▸ Requirement: Output only the stretch of the listing that starts at the line containing "B3LYP has the" and ends at the line containing "B3LYP-D3(BJ)/def2-TZVP (PySCF 2.14.0).", reproduced exactly with both ends.

------------------------------------

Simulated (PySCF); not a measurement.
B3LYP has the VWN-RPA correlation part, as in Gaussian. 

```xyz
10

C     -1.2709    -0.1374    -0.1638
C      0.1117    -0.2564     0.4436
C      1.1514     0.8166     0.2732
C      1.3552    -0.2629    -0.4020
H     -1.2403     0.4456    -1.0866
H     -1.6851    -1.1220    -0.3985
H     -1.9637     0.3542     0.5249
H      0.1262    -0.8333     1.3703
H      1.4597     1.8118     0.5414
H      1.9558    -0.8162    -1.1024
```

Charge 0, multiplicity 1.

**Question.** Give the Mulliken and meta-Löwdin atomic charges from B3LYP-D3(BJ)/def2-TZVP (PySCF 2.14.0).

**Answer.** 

------------------------------------

▸ Task solution:
B3LYP has the VWN-RPA correlation part, as in Gaussian. 

```xyz
10

C     -1.2709    -0.1374    -0.1638
C      0.1117    -0.2564     0.4436
C      1.1514     0.8166     0.2732
C      1.3552    -0.2629    -0.4020
H     -1.2403     0.4456    -1.0866
H     -1.6851    -1.1220    -0.3985
H     -1.9637     0.3542     0.5249
H      0.1262    -0.8333     1.3703
H      1.4597     1.8118     0.5414
H      1.9558    -0.8162    -1.1024
```

Charge 0, multiplicity 1.

**Question.** Give the Mulliken and meta-Löwdin atomic charges from B3LYP-D3(BJ)/def2-TZVP (PySCF 2.14.0).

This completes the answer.